DATA SHOWN →
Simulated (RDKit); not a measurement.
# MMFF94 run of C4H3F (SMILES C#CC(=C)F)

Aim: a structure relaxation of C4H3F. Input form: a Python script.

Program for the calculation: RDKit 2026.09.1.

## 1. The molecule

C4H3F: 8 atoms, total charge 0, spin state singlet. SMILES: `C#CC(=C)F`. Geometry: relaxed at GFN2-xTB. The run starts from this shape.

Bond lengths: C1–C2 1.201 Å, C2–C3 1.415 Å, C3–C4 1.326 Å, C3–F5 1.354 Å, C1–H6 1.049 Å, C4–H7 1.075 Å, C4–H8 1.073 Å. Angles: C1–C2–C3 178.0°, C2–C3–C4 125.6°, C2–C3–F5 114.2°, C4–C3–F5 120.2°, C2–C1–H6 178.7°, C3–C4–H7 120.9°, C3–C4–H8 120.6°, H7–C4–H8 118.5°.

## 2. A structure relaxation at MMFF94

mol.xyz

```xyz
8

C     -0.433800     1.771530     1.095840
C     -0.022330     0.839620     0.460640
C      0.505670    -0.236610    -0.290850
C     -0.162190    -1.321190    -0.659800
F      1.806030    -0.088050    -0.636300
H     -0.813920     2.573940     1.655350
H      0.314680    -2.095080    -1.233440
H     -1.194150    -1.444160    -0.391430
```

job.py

WORK TASK → Copy out the entire listing exactly.

RESPONSE BOX →
Simulated (RDKit); not a measurement.
# MMFF94 run of C4H3F (SMILES C#CC(=C)F)

Aim: a structure relaxation of C4H3F. Input form: a Python script.

Program for the calculation: RDKit 2026.09.1.

## 1. The molecule

C4H3F: 8 atoms, total charge 0, spin state singlet. SMILES: `C#CC(=C)F`. Geometry: relaxed at GFN2-xTB. The run starts from this shape.

Bond lengths: C1–C2 1.201 Å, C2–C3 1.415 Å, C3–C4 1.326 Å, C3–F5 1.354 Å, C1–H6 1.049 Å, C4–H7 1.075 Å, C4–H8 1.073 Å. Angles: C1–C2–C3 178.0°, C2–C3–C4 125.6°, C2–C3–F5 114.2°, C4–C3–F5 120.2°, C2–C1–H6 178.7°, C3–C4–H7 120.9°, C3–C4–H8 120.6°, H7–C4–H8 118.5°.

## 2. A structure relaxation at MMFF94

mol.xyz

```xyz
8

C     -0.433800     1.771530     1.095840
C     -0.022330     0.839620     0.460640
C      0.505670    -0.236610    -0.290850
C     -0.162190    -1.321190    -0.659800
F      1.806030    -0.088050    -0.636300
H     -0.813920     2.573940     1.655350
H      0.314680    -2.095080    -1.233440
H     -1.194150    -1.444160    -0.391430
```

job.py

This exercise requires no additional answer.